Work order: Return only that part of the material below which starts with the line containing "AlCl, closed-shell singlet" and goes on through the line containing "Programs: Ansatz (Gaussian orbitals).", restated exactly.

Supplied data:
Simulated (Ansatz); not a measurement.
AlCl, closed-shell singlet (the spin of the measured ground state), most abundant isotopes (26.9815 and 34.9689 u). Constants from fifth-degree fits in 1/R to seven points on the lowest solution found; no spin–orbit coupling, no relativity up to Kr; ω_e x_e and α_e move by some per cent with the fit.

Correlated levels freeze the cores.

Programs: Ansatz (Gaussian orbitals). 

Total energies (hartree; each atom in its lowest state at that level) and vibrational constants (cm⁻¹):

Exercise result:
AlCl, closed-shell singlet (the spin of the measured ground state), most abundant isotopes (26.9815 and 34.9689 u). Constants from fifth-degree fits in 1/R to seven points on the lowest solution found; no spin–orbit coupling, no relativity up to Kr; ω_e x_e and α_e move by some per cent with the fit.

Correlated levels freeze the cores.

Programs: Ansatz (Gaussian orbitals). 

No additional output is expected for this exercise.